■ ■ ■ ■ ■

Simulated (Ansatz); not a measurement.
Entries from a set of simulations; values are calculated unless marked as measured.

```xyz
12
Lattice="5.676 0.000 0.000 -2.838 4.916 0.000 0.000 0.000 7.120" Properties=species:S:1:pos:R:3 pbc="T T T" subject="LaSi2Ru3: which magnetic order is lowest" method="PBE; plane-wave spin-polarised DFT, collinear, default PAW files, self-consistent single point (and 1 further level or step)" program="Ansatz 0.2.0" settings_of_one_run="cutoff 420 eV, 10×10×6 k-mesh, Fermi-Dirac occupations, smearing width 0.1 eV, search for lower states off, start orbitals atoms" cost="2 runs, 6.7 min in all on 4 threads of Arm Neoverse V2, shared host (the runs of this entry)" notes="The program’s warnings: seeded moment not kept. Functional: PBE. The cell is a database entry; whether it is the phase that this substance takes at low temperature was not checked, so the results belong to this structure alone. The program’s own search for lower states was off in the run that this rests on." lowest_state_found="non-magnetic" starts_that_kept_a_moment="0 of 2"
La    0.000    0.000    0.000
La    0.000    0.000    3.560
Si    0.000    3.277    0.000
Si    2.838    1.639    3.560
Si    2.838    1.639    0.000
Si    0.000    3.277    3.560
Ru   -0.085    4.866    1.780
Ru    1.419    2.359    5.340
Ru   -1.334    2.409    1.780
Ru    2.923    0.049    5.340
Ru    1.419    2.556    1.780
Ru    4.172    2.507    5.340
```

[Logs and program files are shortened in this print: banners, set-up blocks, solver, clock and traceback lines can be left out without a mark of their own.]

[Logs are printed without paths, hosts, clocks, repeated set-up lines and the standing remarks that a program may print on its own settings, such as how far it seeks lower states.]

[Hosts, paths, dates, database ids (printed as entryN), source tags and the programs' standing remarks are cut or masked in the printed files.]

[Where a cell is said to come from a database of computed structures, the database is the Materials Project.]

■ ■ ■ ■ ■

Exact reproduction is required. Give the lines of the data from its first line through the line containing "[Hosts, paths, dates, database", and no others.

Simulated (Ansatz); not a measurement.
Entries from a set of simulations; values are calculated unless marked as measured.

```xyz
12
Lattice="5.676 0.000 0.000 -2.838 4.916 0.000 0.000 0.000 7.120" Properties=species:S:1:pos:R:3 pbc="T T T" subject="LaSi2Ru3: which magnetic order is lowest" method="PBE; plane-wave spin-polarised DFT, collinear, default PAW files, self-consistent single point (and 1 further level or step)" program="Ansatz 0.2.0" settings_of_one_run="cutoff 420 eV, 10×10×6 k-mesh, Fermi-Dirac occupations, smearing width 0.1 eV, search for lower states off, start orbitals atoms" cost="2 runs, 6.7 min in all on 4 threads of Arm Neoverse V2, shared host (the runs of this entry)" notes="The program’s warnings: seeded moment not kept. Functional: PBE. The cell is a database entry; whether it is the phase that this substance takes at low temperature was not checked, so the results belong to this structure alone. The program’s own search for lower states was off in the run that this rests on." lowest_state_found="non-magnetic" starts_that_kept_a_moment="0 of 2"
La    0.000    0.000    0.000
La    0.000    0.000    3.560
Si    0.000    3.277    0.000
Si    2.838    1.639    3.560
Si    2.838    1.639    0.000
Si    0.000    3.277    3.560
Ru   -0.085    4.866    1.780
Ru    1.419    2.359    5.340
Ru   -1.334    2.409    1.780
Ru    2.923    0.049    5.340
Ru    1.419    2.556    1.780
Ru    4.172    2.507    5.340
```

[Logs and program files are shortened in this print: banners, set-up blocks, solver, clock and traceback lines can be left out without a mark of their own.]

[Logs are printed without paths, hosts, clocks, repeated set-up lines and the standing remarks that a program may print on its own settings, such as how far it seeks lower states.]

[Hosts, paths, dates, database ids (printed as entryN), source tags and the programs' standing remarks are cut or masked in the printed files.]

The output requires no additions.